=== ASSIGNMENT ===
Nothing beyond the line containing "Figure 1. The" should be printed; print each line exactly from the first line of the listing below through it.

- Opening Delimiter -

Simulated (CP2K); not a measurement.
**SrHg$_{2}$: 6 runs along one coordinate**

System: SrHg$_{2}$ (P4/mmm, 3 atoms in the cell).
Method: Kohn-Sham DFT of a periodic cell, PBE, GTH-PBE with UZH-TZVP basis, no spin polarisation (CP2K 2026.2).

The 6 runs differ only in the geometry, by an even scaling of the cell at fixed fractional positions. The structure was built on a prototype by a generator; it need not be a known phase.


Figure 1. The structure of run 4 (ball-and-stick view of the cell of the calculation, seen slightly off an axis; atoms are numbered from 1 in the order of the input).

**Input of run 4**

- Closing Delimiter -

=== EXERCISE SOLUTION ===
Simulated (CP2K); not a measurement.
**SrHg$_{2}$: 6 runs along one coordinate**

System: SrHg$_{2}$ (P4/mmm, 3 atoms in the cell).
Method: Kohn-Sham DFT of a periodic cell, PBE, GTH-PBE with UZH-TZVP basis, no spin polarisation (CP2K 2026.2).

The 6 runs differ only in the geometry, by an even scaling of the cell at fixed fractional positions. The structure was built on a prototype by a generator; it need not be a known phase.


Figure 1. The structure of run 4 (ball-and-stick view of the cell of the calculation, seen slightly off an axis; atoms are numbered from 1 in the order of the input).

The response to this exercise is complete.